(Records supplied begins)
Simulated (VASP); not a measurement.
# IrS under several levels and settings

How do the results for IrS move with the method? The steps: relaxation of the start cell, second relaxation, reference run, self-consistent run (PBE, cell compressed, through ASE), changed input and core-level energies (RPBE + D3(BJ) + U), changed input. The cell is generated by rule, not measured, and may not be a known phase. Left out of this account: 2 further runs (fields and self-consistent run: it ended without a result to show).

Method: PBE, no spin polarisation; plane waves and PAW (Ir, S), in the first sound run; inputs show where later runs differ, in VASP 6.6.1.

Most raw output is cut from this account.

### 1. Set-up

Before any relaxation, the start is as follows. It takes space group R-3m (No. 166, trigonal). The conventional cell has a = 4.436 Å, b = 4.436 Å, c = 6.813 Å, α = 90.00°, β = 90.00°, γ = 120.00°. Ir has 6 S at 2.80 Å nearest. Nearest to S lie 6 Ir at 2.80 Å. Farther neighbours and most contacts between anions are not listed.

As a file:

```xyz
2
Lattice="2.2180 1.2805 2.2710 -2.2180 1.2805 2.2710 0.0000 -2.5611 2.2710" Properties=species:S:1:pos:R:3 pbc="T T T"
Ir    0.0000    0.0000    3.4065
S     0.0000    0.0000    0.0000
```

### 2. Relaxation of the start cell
(Records supplied ends)

# Assigned task
Your response should consist of the listing, reproduced exactly.

# Task response
Simulated (VASP); not a measurement.
# IrS under several levels and settings

How do the results for IrS move with the method? The steps: relaxation of the start cell, second relaxation, reference run, self-consistent run (PBE, cell compressed, through ASE), changed input and core-level energies (RPBE + D3(BJ) + U), changed input. The cell is generated by rule, not measured, and may not be a known phase. Left out of this account: 2 further runs (fields and self-consistent run: it ended without a result to show).

Method: PBE, no spin polarisation; plane waves and PAW (Ir, S), in the first sound run; inputs show where later runs differ, in VASP 6.6.1.

Most raw output is cut from this account.

### 1. Set-up

Before any relaxation, the start is as follows. It takes space group R-3m (No. 166, trigonal). The conventional cell has a = 4.436 Å, b = 4.436 Å, c = 6.813 Å, α = 90.00°, β = 90.00°, γ = 120.00°. Ir has 6 S at 2.80 Å nearest. Nearest to S lie 6 Ir at 2.80 Å. Farther neighbours and most contacts between anions are not listed.

As a file:

```xyz
2
Lattice="2.2180 1.2805 2.2710 -2.2180 1.2805 2.2710 0.0000 -2.5611 2.2710" Properties=species:S:1:pos:R:3 pbc="T T T"
Ir    0.0000    0.0000    3.4065
S     0.0000    0.0000    0.0000
```

### 2. Relaxation of the start cell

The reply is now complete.